> **Requirement**:
Your task is to quote the listing below exactly, beginning with its first line and ending on the line bearing "Ansatz (a first-principles".

• • •
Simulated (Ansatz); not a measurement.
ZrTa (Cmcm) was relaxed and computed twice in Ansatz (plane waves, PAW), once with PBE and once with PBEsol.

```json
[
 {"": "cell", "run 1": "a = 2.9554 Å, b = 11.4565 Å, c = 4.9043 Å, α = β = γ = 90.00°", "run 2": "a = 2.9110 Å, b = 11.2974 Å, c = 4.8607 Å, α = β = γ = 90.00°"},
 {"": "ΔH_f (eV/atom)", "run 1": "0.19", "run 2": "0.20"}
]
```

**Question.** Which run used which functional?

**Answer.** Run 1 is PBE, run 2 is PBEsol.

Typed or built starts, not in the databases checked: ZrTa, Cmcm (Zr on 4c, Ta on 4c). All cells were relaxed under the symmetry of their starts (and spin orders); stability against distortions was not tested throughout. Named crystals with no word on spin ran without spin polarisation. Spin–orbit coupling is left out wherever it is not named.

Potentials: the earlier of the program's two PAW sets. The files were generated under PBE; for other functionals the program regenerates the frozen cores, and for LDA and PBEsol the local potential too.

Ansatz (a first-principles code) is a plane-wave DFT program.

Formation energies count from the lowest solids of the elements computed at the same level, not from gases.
• • •

> **Response area**:
Simulated (Ansatz); not a measurement.
ZrTa (Cmcm) was relaxed and computed twice in Ansatz (plane waves, PAW), once with PBE and once with PBEsol.

```json
[
 {"": "cell", "run 1": "a = 2.9554 Å, b = 11.4565 Å, c = 4.9043 Å, α = β = γ = 90.00°", "run 2": "a = 2.9110 Å, b = 11.2974 Å, c = 4.8607 Å, α = β = γ = 90.00°"},
 {"": "ΔH_f (eV/atom)", "run 1": "0.19", "run 2": "0.20"}
]
```

**Question.** Which run used which functional?

**Answer.** Run 1 is PBE, run 2 is PBEsol.

Typed or built starts, not in the databases checked: ZrTa, Cmcm (Zr on 4c, Ta on 4c). All cells were relaxed under the symmetry of their starts (and spin orders); stability against distortions was not tested throughout. Named crystals with no word on spin ran without spin polarisation. Spin–orbit coupling is left out wherever it is not named.

Potentials: the earlier of the program's two PAW sets. The files were generated under PBE; for other functionals the program regenerates the frozen cores, and for LDA and PBEsol the local potential too.

Ansatz (a first-principles code) is a plane-wave DFT program.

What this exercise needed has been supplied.